======== EXCERPTED DATA
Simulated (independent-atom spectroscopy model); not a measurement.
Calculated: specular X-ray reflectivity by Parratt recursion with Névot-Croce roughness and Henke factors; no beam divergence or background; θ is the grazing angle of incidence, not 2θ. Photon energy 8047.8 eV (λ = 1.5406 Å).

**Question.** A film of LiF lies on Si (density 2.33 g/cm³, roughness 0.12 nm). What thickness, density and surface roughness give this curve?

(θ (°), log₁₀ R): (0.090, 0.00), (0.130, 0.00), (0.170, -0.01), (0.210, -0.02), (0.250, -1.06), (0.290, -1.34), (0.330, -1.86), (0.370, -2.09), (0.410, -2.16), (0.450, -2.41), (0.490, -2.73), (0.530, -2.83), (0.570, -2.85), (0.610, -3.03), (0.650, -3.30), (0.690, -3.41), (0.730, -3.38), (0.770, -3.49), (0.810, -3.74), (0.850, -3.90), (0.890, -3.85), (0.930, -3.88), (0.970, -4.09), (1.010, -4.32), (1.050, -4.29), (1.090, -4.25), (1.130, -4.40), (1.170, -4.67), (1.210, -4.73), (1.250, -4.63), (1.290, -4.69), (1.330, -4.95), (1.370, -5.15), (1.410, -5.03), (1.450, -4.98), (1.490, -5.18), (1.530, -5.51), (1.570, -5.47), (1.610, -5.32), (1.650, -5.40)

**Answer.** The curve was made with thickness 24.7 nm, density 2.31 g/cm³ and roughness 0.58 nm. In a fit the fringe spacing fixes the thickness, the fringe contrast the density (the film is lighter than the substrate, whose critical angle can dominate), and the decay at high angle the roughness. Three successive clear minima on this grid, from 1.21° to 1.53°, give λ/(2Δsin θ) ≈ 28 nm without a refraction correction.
================

● **ACTIVITY**
In the listing above, find the line with "Calculated: specular X-ray" and the line with "(θ (°), log₁₀", then print exactly those lines and every line between them.

● **EXERCISE SOLUTION**
Calculated: specular X-ray reflectivity by Parratt recursion with Névot-Croce roughness and Henke factors; no beam divergence or background; θ is the grazing angle of incidence, not 2θ. Photon energy 8047.8 eV (λ = 1.5406 Å).

**Question.** A film of LiF lies on Si (density 2.33 g/cm³, roughness 0.12 nm). What thickness, density and surface roughness give this curve?

(θ (°), log₁₀ R): (0.090, 0.00), (0.130, 0.00), (0.170, -0.01), (0.210, -0.02), (0.250, -1.06), (0.290, -1.34), (0.330, -1.86), (0.370, -2.09), (0.410, -2.16), (0.450, -2.41), (0.490, -2.73), (0.530, -2.83), (0.570, -2.85), (0.610, -3.03), (0.650, -3.30), (0.690, -3.41), (0.730, -3.38), (0.770, -3.49), (0.810, -3.74), (0.850, -3.90), (0.890, -3.85), (0.930, -3.88), (0.970, -4.09), (1.010, -4.32), (1.050, -4.29), (1.090, -4.25), (1.130, -4.40), (1.170, -4.67), (1.210, -4.73), (1.250, -4.63), (1.290, -4.69), (1.330, -4.95), (1.370, -5.15), (1.410, -5.03), (1.450, -4.98), (1.490, -5.18), (1.530, -5.51), (1.570, -5.47), (1.610, -5.32), (1.650, -5.40)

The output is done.